## [LISTED RECORDS]

-=-=-=-=-

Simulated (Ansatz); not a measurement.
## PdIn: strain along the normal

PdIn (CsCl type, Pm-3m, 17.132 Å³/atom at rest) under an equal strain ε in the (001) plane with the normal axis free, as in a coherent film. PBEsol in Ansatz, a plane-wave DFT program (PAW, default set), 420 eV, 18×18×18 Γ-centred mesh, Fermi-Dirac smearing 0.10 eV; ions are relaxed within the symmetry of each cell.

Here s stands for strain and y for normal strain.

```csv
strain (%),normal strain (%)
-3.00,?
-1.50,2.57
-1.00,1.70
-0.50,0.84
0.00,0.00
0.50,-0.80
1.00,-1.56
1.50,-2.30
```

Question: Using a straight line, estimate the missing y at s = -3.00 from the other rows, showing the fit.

-=-=-=-=-

## [EXERCISE]
Reproduce the listing shown above in its entirety, exactly.

## [TASK RESULT]
Simulated (Ansatz); not a measurement.
## PdIn: strain along the normal

PdIn (CsCl type, Pm-3m, 17.132 Å³/atom at rest) under an equal strain ε in the (001) plane with the normal axis free, as in a coherent film. PBEsol in Ansatz, a plane-wave DFT program (PAW, default set), 420 eV, 18×18×18 Γ-centred mesh, Fermi-Dirac smearing 0.10 eV; ions are relaxed within the symmetry of each cell.

Here s stands for strain and y for normal strain.

```csv
strain (%),normal strain (%)
-3.00,?
-1.50,2.57
-1.00,1.70
-0.50,0.84
0.00,0.00
0.50,-0.80
1.00,-1.56
1.50,-2.30
```

Question: Using a straight line, estimate the missing y at s = -3.00 from the other rows, showing the fit.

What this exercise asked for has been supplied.